Work instruction: Each line of the data must be set down again without a single difference.

Data extract:
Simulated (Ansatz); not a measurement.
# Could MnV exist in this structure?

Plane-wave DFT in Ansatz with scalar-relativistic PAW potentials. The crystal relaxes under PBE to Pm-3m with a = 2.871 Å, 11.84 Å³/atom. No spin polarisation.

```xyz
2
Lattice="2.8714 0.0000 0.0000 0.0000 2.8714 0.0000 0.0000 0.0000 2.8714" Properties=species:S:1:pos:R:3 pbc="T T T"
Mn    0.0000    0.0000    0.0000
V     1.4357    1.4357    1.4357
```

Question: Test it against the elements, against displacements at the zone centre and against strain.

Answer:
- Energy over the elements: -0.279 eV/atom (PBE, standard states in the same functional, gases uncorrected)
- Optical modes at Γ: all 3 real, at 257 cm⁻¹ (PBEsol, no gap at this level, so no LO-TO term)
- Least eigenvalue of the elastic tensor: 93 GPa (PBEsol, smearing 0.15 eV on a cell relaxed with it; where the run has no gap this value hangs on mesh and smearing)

Answer space:
Simulated (Ansatz); not a measurement.
# Could MnV exist in this structure?

Plane-wave DFT in Ansatz with scalar-relativistic PAW potentials. The crystal relaxes under PBE to Pm-3m with a = 2.871 Å, 11.84 Å³/atom. No spin polarisation.

```xyz
2
Lattice="2.8714 0.0000 0.0000 0.0000 2.8714 0.0000 0.0000 0.0000 2.8714" Properties=species:S:1:pos:R:3 pbc="T T T"
Mn    0.0000    0.0000    0.0000
V     1.4357    1.4357    1.4357
```

Question: Test it against the elements, against displacements at the zone centre and against strain.

Answer:
- Energy over the elements: -0.279 eV/atom (PBE, standard states in the same functional, gases uncorrected)
- Optical modes at Γ: all 3 real, at 257 cm⁻¹ (PBEsol, no gap at this level, so no LO-TO term)
- Least eigenvalue of the elastic tensor: 93 GPa (PBEsol, smearing 0.15 eV on a cell relaxed with it; where the run has no gap this value hangs on mesh and smearing)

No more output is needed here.